__Work item__: Among the entries below, find the line with "0.7522 | 0.0000 | 0.2500 |", then quote it and each following line up to and including the line with "One atom of each set is listed.", and nothing else.

__Material provided__:
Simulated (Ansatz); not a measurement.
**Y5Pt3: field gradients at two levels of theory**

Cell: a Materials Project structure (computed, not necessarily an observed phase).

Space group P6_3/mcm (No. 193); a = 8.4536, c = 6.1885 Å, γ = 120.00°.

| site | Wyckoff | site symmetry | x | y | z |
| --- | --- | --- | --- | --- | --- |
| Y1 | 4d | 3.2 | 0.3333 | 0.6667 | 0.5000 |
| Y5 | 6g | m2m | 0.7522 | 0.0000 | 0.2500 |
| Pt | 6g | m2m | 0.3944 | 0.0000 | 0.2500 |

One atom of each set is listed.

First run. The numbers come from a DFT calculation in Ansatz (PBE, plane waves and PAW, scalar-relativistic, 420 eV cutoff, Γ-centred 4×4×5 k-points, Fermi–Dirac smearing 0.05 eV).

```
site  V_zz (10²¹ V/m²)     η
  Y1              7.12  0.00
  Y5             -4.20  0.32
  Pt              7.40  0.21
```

__Worked solution__:
| Y5 | 6g | m2m | 0.7522 | 0.0000 | 0.2500 |
| Pt | 6g | m2m | 0.3944 | 0.0000 | 0.2500 |

One atom of each set is listed.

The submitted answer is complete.